◇ ◇ ◇ ◇

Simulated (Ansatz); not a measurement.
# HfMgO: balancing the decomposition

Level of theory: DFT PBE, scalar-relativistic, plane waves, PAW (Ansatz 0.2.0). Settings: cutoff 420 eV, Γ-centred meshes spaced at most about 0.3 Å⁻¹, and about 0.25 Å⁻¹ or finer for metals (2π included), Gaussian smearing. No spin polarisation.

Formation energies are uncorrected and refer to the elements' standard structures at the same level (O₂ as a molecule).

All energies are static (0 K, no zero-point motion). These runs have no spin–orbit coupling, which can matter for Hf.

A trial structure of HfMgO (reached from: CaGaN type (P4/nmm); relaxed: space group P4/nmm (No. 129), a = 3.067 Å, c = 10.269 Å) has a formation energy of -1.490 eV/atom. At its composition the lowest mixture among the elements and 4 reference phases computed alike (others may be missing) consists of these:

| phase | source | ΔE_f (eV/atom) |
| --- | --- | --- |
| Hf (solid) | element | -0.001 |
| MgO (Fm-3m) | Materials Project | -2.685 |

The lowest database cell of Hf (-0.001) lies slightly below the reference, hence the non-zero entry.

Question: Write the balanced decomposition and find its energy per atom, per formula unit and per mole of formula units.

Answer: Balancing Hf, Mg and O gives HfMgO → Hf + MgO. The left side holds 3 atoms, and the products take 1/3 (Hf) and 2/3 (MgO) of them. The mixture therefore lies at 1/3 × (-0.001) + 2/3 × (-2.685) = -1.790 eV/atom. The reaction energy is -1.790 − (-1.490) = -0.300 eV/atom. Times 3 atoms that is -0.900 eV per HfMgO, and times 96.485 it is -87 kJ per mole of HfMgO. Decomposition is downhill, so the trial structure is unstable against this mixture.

◇ ◇ ◇ ◇

BRIEF
Going down from the first line of the entries above, restate each line word for word until the line holding "Level of theory: DFT" is done.

YOUR SOLUTION
Simulated (Ansatz); not a measurement.
# HfMgO: balancing the decomposition

Level of theory: DFT PBE, scalar-relativistic, plane waves, PAW (Ansatz 0.2.0). Settings: cutoff 420 eV, Γ-centred meshes spaced at most about 0.3 Å⁻¹, and about 0.25 Å⁻¹ or finer for metals (2π included), Gaussian smearing. No spin polarisation.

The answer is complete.